Dataset records –
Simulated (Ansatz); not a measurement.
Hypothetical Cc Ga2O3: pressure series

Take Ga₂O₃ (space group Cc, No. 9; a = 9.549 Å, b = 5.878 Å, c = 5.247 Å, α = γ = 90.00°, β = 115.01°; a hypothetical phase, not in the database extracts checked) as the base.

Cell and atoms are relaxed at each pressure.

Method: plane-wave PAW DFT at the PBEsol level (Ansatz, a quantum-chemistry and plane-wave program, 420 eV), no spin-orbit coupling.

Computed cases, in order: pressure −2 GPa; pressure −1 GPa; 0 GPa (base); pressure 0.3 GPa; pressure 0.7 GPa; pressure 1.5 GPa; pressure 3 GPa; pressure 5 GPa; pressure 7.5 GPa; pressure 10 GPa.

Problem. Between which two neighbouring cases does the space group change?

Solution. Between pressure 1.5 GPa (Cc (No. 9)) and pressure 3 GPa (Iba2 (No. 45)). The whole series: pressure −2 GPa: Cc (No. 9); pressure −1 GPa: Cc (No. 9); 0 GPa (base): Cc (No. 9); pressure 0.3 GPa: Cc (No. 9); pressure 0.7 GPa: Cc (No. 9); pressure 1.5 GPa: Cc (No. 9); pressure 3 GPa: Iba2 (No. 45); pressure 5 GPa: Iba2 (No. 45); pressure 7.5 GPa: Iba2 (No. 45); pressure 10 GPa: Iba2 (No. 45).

Work order –
Reproduce the records above exactly, from the first line through the line containing "Problem. Between which", and output nothing else.

Your solution –
Simulated (Ansatz); not a measurement.
Hypothetical Cc Ga2O3: pressure series

Take Ga₂O₃ (space group Cc, No. 9; a = 9.549 Å, b = 5.878 Å, c = 5.247 Å, α = γ = 90.00°, β = 115.01°; a hypothetical phase, not in the database extracts checked) as the base.

Cell and atoms are relaxed at each pressure.

Method: plane-wave PAW DFT at the PBEsol level (Ansatz, a quantum-chemistry and plane-wave program, 420 eV), no spin-orbit coupling.

Computed cases, in order: pressure −2 GPa; pressure −1 GPa; 0 GPa (base); pressure 0.3 GPa; pressure 0.7 GPa; pressure 1.5 GPa; pressure 3 GPa; pressure 5 GPa; pressure 7.5 GPa; pressure 10 GPa.

Problem. Between which two neighbouring cases does the space group change?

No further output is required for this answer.